**Entries provided:**
= = =
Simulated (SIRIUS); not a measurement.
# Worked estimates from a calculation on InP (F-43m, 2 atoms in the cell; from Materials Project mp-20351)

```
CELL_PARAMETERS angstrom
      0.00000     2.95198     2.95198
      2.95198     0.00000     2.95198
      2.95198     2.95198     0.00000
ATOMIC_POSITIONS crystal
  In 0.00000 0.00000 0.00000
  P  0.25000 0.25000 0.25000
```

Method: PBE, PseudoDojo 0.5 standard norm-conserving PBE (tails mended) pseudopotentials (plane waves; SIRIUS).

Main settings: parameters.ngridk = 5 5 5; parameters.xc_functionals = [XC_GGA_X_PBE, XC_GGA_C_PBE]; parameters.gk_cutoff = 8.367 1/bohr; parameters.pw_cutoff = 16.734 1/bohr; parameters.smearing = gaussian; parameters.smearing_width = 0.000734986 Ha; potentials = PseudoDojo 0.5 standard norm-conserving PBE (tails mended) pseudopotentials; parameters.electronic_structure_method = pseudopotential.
= = =

**Work request:** Retype exactly the span of lines from the one with "# Worked estimates" through the one with "Method: PBE, PseudoDojo"; include both ends and omit the rest of the material.

**Your solution:**
# Worked estimates from a calculation on InP (F-43m, 2 atoms in the cell; from Materials Project mp-20351)

```
CELL_PARAMETERS angstrom
      0.00000     2.95198     2.95198
      2.95198     0.00000     2.95198
      2.95198     2.95198     0.00000
ATOMIC_POSITIONS crystal
  In 0.00000 0.00000 0.00000
  P  0.25000 0.25000 0.25000
```

Method: PBE, PseudoDojo 0.5 standard norm-conserving PBE (tails mended) pseudopotentials (plane waves; SIRIUS).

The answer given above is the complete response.